===

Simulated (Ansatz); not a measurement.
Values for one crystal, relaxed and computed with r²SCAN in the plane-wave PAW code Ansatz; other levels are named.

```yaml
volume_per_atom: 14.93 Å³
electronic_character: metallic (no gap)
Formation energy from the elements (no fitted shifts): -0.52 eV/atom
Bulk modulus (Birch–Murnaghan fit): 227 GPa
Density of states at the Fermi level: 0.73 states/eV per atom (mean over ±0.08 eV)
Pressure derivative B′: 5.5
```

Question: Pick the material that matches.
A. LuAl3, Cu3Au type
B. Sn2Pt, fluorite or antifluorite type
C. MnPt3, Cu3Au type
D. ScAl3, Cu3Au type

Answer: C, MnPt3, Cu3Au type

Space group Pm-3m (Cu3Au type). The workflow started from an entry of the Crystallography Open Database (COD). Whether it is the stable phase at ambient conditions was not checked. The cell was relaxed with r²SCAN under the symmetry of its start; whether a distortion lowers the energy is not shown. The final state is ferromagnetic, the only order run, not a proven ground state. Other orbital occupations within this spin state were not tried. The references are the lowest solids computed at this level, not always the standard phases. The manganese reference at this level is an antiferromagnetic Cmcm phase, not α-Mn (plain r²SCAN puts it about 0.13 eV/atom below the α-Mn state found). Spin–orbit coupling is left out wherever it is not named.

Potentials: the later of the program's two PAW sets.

===

Requirement »
Print, without alteration, only the lines above between the one holding "C. MnPt3, Cu3Au type" and the one holding "Answer: C, MnPt3, Cu3Au type", inclusive.

Problem solution »
C. MnPt3, Cu3Au type
D. ScAl3, Cu3Au type

Answer: C, MnPt3, Cu3Au type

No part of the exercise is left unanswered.